_Assignment_
Look below for the line containing "2.62 | 4.08 |"; from there, print each line exactly up to and including the line containing "2.13 | 3.57 |", and stop.

::: Material shown :::
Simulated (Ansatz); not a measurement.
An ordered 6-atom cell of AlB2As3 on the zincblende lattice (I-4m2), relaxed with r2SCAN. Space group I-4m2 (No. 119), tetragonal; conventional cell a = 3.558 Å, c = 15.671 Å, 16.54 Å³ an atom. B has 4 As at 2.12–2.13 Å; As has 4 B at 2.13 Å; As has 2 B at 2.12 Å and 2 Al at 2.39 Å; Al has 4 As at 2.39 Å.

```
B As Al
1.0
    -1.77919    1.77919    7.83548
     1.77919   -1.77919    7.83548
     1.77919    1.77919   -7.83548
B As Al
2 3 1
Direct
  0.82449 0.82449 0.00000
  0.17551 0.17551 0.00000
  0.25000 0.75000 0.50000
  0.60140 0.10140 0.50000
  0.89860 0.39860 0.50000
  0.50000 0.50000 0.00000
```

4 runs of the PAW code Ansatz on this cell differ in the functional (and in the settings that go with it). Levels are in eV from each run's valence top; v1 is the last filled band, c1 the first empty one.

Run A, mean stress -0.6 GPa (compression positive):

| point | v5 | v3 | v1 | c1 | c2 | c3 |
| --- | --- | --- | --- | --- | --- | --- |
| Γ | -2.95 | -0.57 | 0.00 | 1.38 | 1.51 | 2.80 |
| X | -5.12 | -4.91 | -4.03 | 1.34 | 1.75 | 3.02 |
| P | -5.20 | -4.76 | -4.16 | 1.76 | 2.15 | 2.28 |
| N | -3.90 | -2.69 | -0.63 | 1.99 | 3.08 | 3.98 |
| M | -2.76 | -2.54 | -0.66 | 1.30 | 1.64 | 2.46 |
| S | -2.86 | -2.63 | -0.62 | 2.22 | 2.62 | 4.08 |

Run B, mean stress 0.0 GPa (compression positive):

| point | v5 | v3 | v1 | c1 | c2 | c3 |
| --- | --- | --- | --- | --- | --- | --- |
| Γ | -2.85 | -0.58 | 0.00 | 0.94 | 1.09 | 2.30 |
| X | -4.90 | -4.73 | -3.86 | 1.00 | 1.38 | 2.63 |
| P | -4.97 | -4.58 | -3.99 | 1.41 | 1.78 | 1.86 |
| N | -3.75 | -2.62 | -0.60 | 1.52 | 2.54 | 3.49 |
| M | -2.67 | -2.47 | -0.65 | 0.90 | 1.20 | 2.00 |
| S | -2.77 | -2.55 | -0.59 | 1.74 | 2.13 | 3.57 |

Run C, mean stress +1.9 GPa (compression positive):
:::

_Answer section_
| S | -2.86 | -2.63 | -0.62 | 2.22 | 2.62 | 4.08 |

Run B, mean stress 0.0 GPa (compression positive):

| point | v5 | v3 | v1 | c1 | c2 | c3 |
| --- | --- | --- | --- | --- | --- | --- |
| Γ | -2.85 | -0.58 | 0.00 | 0.94 | 1.09 | 2.30 |
| X | -4.90 | -4.73 | -3.86 | 1.00 | 1.38 | 2.63 |
| P | -4.97 | -4.58 | -3.99 | 1.41 | 1.78 | 1.86 |
| N | -3.75 | -2.62 | -0.60 | 1.52 | 2.54 | 3.49 |
| M | -2.67 | -2.47 | -0.65 | 0.90 | 1.20 | 2.00 |
| S | -2.77 | -2.55 | -0.59 | 1.74 | 2.13 | 3.57 |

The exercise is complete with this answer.